# REQUIREMENT:
Copy each line of the records below, from the first through the one that contains "- Free energy: -60565.9843", exactly as written.

*** EXTRACTED DATA ***

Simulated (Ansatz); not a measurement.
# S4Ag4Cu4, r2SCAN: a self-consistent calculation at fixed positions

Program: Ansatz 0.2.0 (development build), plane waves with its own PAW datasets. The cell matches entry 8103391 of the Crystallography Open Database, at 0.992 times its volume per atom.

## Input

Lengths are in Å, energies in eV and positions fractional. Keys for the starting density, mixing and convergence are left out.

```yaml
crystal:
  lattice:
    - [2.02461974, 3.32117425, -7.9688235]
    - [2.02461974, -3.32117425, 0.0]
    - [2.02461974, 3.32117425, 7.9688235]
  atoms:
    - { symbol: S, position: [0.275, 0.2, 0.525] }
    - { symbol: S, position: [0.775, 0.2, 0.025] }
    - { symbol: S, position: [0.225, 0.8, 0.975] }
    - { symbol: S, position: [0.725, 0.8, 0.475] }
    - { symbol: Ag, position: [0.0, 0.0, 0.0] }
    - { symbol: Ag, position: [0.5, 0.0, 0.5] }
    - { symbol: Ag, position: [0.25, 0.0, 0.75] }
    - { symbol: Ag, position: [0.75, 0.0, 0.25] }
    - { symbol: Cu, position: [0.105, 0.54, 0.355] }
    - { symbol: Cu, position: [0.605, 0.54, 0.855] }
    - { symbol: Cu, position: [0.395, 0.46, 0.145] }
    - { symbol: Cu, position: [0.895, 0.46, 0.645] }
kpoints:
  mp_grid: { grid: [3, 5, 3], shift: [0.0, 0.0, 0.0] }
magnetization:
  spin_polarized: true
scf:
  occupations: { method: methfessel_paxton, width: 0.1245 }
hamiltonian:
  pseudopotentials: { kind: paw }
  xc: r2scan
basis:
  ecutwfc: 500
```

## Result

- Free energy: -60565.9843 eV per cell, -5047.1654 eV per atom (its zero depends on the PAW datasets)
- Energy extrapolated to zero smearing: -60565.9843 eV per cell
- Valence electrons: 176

***

# EXERCISE RESPONSE:
Simulated (Ansatz); not a measurement.
# S4Ag4Cu4, r2SCAN: a self-consistent calculation at fixed positions

Program: Ansatz 0.2.0 (development build), plane waves with its own PAW datasets. The cell matches entry 8103391 of the Crystallography Open Database, at 0.992 times its volume per atom.

## Input

Lengths are in Å, energies in eV and positions fractional. Keys for the starting density, mixing and convergence are left out.

```yaml
crystal:
  lattice:
    - [2.02461974, 3.32117425, -7.9688235]
    - [2.02461974, -3.32117425, 0.0]
    - [2.02461974, 3.32117425, 7.9688235]
  atoms:
    - { symbol: S, position: [0.275, 0.2, 0.525] }
    - { symbol: S, position: [0.775, 0.2, 0.025] }
    - { symbol: S, position: [0.225, 0.8, 0.975] }
    - { symbol: S, position: [0.725, 0.8, 0.475] }
    - { symbol: Ag, position: [0.0, 0.0, 0.0] }
    - { symbol: Ag, position: [0.5, 0.0, 0.5] }
    - { symbol: Ag, position: [0.25, 0.0, 0.75] }
    - { symbol: Ag, position: [0.75, 0.0, 0.25] }
    - { symbol: Cu, position: [0.105, 0.54, 0.355] }
    - { symbol: Cu, position: [0.605, 0.54, 0.855] }
    - { symbol: Cu, position: [0.395, 0.46, 0.145] }
    - { symbol: Cu, position: [0.895, 0.46, 0.645] }
kpoints:
  mp_grid: { grid: [3, 5, 3], shift: [0.0, 0.0, 0.0] }
magnetization:
  spin_polarized: true
scf:
  occupations: { method: methfessel_paxton, width: 0.1245 }
hamiltonian:
  pseudopotentials: { kind: paw }
  xc: r2scan
basis:
  ecutwfc: 500
```

## Result

- Free energy: -60565.9843 eV per cell, -5047.1654 eV per atom (its zero depends on the PAW datasets)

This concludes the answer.